Action item:
Write out the entries below exactly. End with the line that contains "- Hole mass".

Material provided:
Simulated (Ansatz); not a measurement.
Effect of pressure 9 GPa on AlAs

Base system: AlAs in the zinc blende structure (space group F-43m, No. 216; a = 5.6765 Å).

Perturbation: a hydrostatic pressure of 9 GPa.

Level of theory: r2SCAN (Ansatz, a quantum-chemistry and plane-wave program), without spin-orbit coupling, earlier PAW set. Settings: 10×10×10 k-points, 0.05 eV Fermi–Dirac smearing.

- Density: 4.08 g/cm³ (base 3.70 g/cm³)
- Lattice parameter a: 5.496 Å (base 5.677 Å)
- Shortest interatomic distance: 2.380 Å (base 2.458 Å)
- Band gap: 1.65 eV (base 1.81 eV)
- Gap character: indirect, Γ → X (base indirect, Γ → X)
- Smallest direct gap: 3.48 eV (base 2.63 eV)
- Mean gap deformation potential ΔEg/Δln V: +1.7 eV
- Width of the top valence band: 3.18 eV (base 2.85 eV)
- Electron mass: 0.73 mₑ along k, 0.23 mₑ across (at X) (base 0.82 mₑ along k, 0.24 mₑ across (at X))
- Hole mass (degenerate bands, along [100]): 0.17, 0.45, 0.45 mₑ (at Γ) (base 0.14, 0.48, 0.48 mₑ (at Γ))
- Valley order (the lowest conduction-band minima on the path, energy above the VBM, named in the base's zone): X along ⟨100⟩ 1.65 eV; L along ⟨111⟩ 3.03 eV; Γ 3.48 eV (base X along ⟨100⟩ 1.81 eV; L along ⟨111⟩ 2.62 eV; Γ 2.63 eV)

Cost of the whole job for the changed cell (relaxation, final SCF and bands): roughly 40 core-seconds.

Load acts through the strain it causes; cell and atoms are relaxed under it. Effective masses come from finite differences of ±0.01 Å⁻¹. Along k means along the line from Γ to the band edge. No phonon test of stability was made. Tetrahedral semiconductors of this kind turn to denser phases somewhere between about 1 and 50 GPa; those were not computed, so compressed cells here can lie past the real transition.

Exercise result:
Simulated (Ansatz); not a measurement.
Effect of pressure 9 GPa on AlAs

Base system: AlAs in the zinc blende structure (space group F-43m, No. 216; a = 5.6765 Å).

Perturbation: a hydrostatic pressure of 9 GPa.

Level of theory: r2SCAN (Ansatz, a quantum-chemistry and plane-wave program), without spin-orbit coupling, earlier PAW set. Settings: 10×10×10 k-points, 0.05 eV Fermi–Dirac smearing.

- Density: 4.08 g/cm³ (base 3.70 g/cm³)
- Lattice parameter a: 5.496 Å (base 5.677 Å)
- Shortest interatomic distance: 2.380 Å (base 2.458 Å)
- Band gap: 1.65 eV (base 1.81 eV)
- Gap character: indirect, Γ → X (base indirect, Γ → X)
- Smallest direct gap: 3.48 eV (base 2.63 eV)
- Mean gap deformation potential ΔEg/Δln V: +1.7 eV
- Width of the top valence band: 3.18 eV (base 2.85 eV)
- Electron mass: 0.73 mₑ along k, 0.23 mₑ across (at X) (base 0.82 mₑ along k, 0.24 mₑ across (at X))
- Hole mass (degenerate bands, along [100]): 0.17, 0.45, 0.45 mₑ (at Γ) (base 0.14, 0.48, 0.48 mₑ (at Γ))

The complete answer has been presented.